Every record must be repeated exactly, with no omission.

=== Section Start ===

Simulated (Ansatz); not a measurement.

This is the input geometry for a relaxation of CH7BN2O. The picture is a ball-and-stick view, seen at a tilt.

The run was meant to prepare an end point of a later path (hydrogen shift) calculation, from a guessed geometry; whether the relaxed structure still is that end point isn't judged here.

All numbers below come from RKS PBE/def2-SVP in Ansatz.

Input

=== Section End ===

* **Expected answer**
Simulated (Ansatz); not a measurement.

This is the input geometry for a relaxation of CH7BN2O. The picture is a ball-and-stick view, seen at a tilt.

The run was meant to prepare an end point of a later path (hydrogen shift) calculation, from a guessed geometry; whether the relaxed structure still is that end point isn't judged here.

All numbers below come from RKS PBE/def2-SVP in Ansatz.

Input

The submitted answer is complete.